——————
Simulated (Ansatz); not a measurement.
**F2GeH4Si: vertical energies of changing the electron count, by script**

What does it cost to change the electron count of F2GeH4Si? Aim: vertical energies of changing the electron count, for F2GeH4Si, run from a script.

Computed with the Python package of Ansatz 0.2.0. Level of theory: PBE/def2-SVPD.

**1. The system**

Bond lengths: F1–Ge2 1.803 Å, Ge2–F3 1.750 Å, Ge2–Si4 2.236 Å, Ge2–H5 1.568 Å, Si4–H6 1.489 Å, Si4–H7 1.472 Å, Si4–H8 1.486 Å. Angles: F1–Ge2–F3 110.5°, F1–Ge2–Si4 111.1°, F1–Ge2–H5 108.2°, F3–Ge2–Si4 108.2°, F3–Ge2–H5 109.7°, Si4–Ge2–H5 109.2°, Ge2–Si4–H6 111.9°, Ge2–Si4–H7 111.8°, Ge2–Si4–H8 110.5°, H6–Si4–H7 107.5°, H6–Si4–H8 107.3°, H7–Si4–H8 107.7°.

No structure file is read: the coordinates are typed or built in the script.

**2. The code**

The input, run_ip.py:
——————

• **WORK TASK**:
Transcribe the entire listing above precisely.

• **EXERCISE OUTPUT**:
Simulated (Ansatz); not a measurement.
**F2GeH4Si: vertical energies of changing the electron count, by script**

What does it cost to change the electron count of F2GeH4Si? Aim: vertical energies of changing the electron count, for F2GeH4Si, run from a script.

Computed with the Python package of Ansatz 0.2.0. Level of theory: PBE/def2-SVPD.

**1. The system**

Bond lengths: F1–Ge2 1.803 Å, Ge2–F3 1.750 Å, Ge2–Si4 2.236 Å, Ge2–H5 1.568 Å, Si4–H6 1.489 Å, Si4–H7 1.472 Å, Si4–H8 1.486 Å. Angles: F1–Ge2–F3 110.5°, F1–Ge2–Si4 111.1°, F1–Ge2–H5 108.2°, F3–Ge2–Si4 108.2°, F3–Ge2–H5 109.7°, Si4–Ge2–H5 109.2°, Ge2–Si4–H6 111.9°, Ge2–Si4–H7 111.8°, Ge2–Si4–H8 110.5°, H6–Si4–H7 107.5°, H6–Si4–H8 107.3°, H7–Si4–H8 107.7°.

No structure file is read: the coordinates are typed or built in the script.

**2. The code**

The input, run_ip.py:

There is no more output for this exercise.